◇ ◇ ◇ ◇ ◇ ◇ ◇
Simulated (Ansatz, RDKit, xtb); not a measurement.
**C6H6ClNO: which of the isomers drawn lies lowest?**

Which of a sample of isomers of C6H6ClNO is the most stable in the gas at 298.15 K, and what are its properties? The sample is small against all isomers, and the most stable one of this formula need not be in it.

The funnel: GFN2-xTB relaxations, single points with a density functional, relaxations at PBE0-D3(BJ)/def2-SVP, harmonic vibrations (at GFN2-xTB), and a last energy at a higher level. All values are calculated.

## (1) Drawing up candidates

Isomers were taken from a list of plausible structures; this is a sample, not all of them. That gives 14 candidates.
◇ ◇ ◇ ◇ ◇ ◇ ◇

_TASK ITEM_
Go through the material above line by line and copy it exactly.

_RESULT_
Simulated (Ansatz, RDKit, xtb); not a measurement.
**C6H6ClNO: which of the isomers drawn lies lowest?**

Which of a sample of isomers of C6H6ClNO is the most stable in the gas at 298.15 K, and what are its properties? The sample is small against all isomers, and the most stable one of this formula need not be in it.

The funnel: GFN2-xTB relaxations, single points with a density functional, relaxations at PBE0-D3(BJ)/def2-SVP, harmonic vibrations (at GFN2-xTB), and a last energy at a higher level. All values are calculated.

## (1) Drawing up candidates

Isomers were taken from a list of plausible structures; this is a sample, not all of them. That gives 14 candidates.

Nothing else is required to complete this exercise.